## Information provided
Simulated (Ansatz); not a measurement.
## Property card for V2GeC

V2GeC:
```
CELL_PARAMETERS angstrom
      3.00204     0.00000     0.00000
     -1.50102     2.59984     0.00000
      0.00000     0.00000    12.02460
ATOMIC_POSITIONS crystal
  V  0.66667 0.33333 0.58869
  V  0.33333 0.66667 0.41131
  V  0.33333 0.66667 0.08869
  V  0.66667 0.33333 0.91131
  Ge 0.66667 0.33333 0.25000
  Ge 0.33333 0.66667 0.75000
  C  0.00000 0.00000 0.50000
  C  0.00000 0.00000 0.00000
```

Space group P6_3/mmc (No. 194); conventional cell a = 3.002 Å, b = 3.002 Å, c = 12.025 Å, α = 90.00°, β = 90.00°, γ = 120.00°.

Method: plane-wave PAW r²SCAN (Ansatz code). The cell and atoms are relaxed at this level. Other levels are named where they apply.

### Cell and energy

## Work order
Each record above should be given again exactly as it appears.

## Task answer
Simulated (Ansatz); not a measurement.
## Property card for V2GeC

V2GeC:
```
CELL_PARAMETERS angstrom
      3.00204     0.00000     0.00000
     -1.50102     2.59984     0.00000
      0.00000     0.00000    12.02460
ATOMIC_POSITIONS crystal
  V  0.66667 0.33333 0.58869
  V  0.33333 0.66667 0.41131
  V  0.33333 0.66667 0.08869
  V  0.66667 0.33333 0.91131
  Ge 0.66667 0.33333 0.25000
  Ge 0.33333 0.66667 0.75000
  C  0.00000 0.00000 0.50000
  C  0.00000 0.00000 0.00000
```

Space group P6_3/mmc (No. 194); conventional cell a = 3.002 Å, b = 3.002 Å, c = 12.025 Å, α = 90.00°, β = 90.00°, γ = 120.00°.

Method: plane-wave PAW r²SCAN (Ansatz code). The cell and atoms are relaxed at this level. Other levels are named where they apply.

### Cell and energy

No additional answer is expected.